***

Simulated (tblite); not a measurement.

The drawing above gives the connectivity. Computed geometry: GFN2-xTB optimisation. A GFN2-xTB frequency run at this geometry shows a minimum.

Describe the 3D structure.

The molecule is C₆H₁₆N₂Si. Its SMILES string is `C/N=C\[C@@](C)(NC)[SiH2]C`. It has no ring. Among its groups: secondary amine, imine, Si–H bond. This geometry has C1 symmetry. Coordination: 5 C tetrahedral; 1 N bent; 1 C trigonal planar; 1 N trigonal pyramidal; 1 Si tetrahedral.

***

#### [Activity]
Print all the material, keeping every line identical to the original.

#### [Written answer]
Simulated (tblite); not a measurement.

The drawing above gives the connectivity. Computed geometry: GFN2-xTB optimisation. A GFN2-xTB frequency run at this geometry shows a minimum.

Describe the 3D structure.

The molecule is C₆H₁₆N₂Si. Its SMILES string is `C/N=C\[C@@](C)(NC)[SiH2]C`. It has no ring. Among its groups: secondary amine, imine, Si–H bond. This geometry has C1 symmetry. Coordination: 5 C tetrahedral; 1 N bent; 1 C trigonal planar; 1 N trigonal pyramidal; 1 Si tetrahedral.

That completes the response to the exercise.